:::::

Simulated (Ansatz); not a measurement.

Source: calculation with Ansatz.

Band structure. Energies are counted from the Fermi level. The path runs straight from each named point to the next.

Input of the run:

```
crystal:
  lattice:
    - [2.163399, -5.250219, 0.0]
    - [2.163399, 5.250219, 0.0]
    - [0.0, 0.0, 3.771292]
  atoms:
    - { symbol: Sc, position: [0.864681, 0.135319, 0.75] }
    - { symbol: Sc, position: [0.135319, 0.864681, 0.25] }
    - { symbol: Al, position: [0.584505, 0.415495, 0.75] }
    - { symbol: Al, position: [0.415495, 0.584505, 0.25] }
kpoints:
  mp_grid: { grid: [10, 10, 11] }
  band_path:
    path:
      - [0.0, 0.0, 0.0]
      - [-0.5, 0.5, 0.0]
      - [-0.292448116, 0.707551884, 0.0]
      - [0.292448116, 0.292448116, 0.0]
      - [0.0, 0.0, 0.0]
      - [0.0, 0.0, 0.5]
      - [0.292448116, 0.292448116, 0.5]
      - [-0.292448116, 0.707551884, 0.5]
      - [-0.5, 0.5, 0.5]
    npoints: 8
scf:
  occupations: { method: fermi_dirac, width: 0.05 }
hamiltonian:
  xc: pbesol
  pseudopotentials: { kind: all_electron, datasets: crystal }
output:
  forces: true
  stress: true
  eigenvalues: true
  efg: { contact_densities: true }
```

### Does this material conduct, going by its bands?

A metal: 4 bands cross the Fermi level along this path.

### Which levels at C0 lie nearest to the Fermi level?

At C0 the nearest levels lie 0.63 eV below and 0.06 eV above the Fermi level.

:::::

Requirement:
Retype exactly the lines from the start of the entries through the one with "### Which levels"; include both ends.

Answer space:
Simulated (Ansatz); not a measurement.

Source: calculation with Ansatz.

Band structure. Energies are counted from the Fermi level. The path runs straight from each named point to the next.

Input of the run:

```
crystal:
  lattice:
    - [2.163399, -5.250219, 0.0]
    - [2.163399, 5.250219, 0.0]
    - [0.0, 0.0, 3.771292]
  atoms:
    - { symbol: Sc, position: [0.864681, 0.135319, 0.75] }
    - { symbol: Sc, position: [0.135319, 0.864681, 0.25] }
    - { symbol: Al, position: [0.584505, 0.415495, 0.75] }
    - { symbol: Al, position: [0.415495, 0.584505, 0.25] }
kpoints:
  mp_grid: { grid: [10, 10, 11] }
  band_path:
    path:
      - [0.0, 0.0, 0.0]
      - [-0.5, 0.5, 0.0]
      - [-0.292448116, 0.707551884, 0.0]
      - [0.292448116, 0.292448116, 0.0]
      - [0.0, 0.0, 0.0]
      - [0.0, 0.0, 0.5]
      - [0.292448116, 0.292448116, 0.5]
      - [-0.292448116, 0.707551884, 0.5]
      - [-0.5, 0.5, 0.5]
    npoints: 8
scf:
  occupations: { method: fermi_dirac, width: 0.05 }
hamiltonian:
  xc: pbesol
  pseudopotentials: { kind: all_electron, datasets: crystal }
output:
  forces: true
  stress: true
  eigenvalues: true
  efg: { contact_densities: true }
```

### Does this material conduct, going by its bands?

A metal: 4 bands cross the Fermi level along this path.

### Which levels at C0 lie nearest to the Fermi level?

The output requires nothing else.